(Material provided)
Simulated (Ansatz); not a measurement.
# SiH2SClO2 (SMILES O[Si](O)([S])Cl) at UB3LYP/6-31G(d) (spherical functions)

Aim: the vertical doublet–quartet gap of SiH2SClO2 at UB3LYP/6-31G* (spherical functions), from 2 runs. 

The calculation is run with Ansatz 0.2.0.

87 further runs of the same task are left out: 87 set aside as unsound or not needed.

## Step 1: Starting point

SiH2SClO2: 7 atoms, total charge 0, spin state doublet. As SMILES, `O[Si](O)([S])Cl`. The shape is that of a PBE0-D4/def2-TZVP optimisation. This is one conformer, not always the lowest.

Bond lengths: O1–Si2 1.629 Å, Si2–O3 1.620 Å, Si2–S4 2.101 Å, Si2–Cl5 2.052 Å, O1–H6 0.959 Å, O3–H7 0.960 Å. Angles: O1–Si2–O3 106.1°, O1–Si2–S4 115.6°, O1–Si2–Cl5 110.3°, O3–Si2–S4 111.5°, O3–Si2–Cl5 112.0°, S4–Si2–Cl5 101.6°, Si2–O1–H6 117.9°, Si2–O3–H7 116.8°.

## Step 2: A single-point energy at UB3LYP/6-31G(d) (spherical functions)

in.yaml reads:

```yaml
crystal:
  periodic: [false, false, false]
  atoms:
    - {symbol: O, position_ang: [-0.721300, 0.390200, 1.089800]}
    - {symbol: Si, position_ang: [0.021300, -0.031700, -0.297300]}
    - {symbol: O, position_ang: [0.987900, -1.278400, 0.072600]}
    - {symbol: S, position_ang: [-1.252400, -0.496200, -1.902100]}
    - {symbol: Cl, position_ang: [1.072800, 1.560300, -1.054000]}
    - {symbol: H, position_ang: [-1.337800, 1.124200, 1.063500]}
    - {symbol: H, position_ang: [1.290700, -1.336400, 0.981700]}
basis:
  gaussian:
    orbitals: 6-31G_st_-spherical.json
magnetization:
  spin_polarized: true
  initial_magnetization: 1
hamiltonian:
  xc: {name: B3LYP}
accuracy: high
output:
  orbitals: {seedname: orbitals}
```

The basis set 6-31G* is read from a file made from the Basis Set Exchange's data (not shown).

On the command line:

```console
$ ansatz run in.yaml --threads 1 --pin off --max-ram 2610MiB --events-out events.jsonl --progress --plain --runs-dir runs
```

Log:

(Task item)
The first line of the entries above marks where to begin; repeat each line exactly through the one that contains "SiH2SClO2: 7 atoms, total", and include that line.

(Task solution)
Simulated (Ansatz); not a measurement.
# SiH2SClO2 (SMILES O[Si](O)([S])Cl) at UB3LYP/6-31G(d) (spherical functions)

Aim: the vertical doublet–quartet gap of SiH2SClO2 at UB3LYP/6-31G* (spherical functions), from 2 runs. 

The calculation is run with Ansatz 0.2.0.

87 further runs of the same task are left out: 87 set aside as unsound or not needed.

## Step 1: Starting point

SiH2SClO2: 7 atoms, total charge 0, spin state doublet. As SMILES, `O[Si](O)([S])Cl`. The shape is that of a PBE0-D4/def2-TZVP optimisation. This is one conformer, not always the lowest.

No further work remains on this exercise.